EXTRACTED INFORMATION
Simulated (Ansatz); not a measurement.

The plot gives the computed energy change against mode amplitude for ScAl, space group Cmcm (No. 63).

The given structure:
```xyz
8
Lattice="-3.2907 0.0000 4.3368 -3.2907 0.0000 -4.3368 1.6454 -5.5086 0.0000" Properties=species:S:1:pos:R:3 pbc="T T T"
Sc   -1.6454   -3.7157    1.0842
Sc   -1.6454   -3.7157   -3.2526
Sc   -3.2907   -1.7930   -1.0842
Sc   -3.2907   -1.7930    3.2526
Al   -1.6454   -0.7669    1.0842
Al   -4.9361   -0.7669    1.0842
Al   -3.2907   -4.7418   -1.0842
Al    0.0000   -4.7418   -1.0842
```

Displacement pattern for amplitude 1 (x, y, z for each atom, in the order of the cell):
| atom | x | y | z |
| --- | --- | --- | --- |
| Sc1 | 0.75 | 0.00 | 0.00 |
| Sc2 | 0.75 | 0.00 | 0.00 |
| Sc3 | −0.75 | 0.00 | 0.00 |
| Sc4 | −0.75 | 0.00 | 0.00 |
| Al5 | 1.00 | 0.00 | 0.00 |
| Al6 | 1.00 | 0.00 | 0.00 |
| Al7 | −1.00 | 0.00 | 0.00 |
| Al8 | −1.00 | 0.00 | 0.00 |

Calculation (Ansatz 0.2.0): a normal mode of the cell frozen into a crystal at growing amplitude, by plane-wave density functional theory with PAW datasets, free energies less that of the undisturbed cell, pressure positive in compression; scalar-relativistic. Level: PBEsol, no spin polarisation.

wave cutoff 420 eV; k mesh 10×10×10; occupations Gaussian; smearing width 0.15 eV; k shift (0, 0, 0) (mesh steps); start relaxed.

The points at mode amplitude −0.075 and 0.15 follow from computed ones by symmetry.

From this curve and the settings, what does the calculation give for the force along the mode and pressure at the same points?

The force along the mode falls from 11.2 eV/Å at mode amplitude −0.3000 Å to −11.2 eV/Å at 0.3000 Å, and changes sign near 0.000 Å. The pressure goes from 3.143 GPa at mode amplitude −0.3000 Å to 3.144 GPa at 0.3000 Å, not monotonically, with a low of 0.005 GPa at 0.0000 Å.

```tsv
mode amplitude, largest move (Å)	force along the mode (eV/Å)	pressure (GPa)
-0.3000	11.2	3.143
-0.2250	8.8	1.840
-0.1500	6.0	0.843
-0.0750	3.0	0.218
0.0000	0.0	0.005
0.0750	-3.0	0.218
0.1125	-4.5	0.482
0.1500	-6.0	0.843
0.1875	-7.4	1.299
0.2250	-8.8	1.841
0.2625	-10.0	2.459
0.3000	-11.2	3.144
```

ACTIVITY
Retype, exactly and in full, the lines above from the one containing "Al5 | 1.00 | 0.00 | 0.00 |" through the one containing "Al8 | −1.00 | 0.00 | 0.00 |".

RESPONSE
| Al5 | 1.00 | 0.00 | 0.00 |
| Al6 | 1.00 | 0.00 | 0.00 |
| Al7 | −1.00 | 0.00 | 0.00 |
| Al8 | −1.00 | 0.00 | 0.00 |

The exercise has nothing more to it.